• _Work task_
Would you please output the records exactly as they appear below?

• _Material supplied_
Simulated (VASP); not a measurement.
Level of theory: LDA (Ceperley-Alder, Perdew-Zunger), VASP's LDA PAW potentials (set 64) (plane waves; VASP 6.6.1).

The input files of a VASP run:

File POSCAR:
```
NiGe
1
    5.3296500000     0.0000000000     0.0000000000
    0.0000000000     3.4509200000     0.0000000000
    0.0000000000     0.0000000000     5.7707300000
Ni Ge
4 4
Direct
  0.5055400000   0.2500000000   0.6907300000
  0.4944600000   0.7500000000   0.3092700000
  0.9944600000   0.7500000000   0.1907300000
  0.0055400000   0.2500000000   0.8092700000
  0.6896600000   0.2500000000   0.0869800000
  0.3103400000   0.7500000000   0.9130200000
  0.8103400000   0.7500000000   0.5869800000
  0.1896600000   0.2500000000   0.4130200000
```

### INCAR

• _Exercise output_
Simulated (VASP); not a measurement.
Level of theory: LDA (Ceperley-Alder, Perdew-Zunger), VASP's LDA PAW potentials (set 64) (plane waves; VASP 6.6.1).

The input files of a VASP run:

File POSCAR:
```
NiGe
1
    5.3296500000     0.0000000000     0.0000000000
    0.0000000000     3.4509200000     0.0000000000
    0.0000000000     0.0000000000     5.7707300000
Ni Ge
4 4
Direct
  0.5055400000   0.2500000000   0.6907300000
  0.4944600000   0.7500000000   0.3092700000
  0.9944600000   0.7500000000   0.1907300000
  0.0055400000   0.2500000000   0.8092700000
  0.6896600000   0.2500000000   0.0869800000
  0.3103400000   0.7500000000   0.9130200000
  0.8103400000   0.7500000000   0.5869800000
  0.1896600000   0.2500000000   0.4130200000
```

### INCAR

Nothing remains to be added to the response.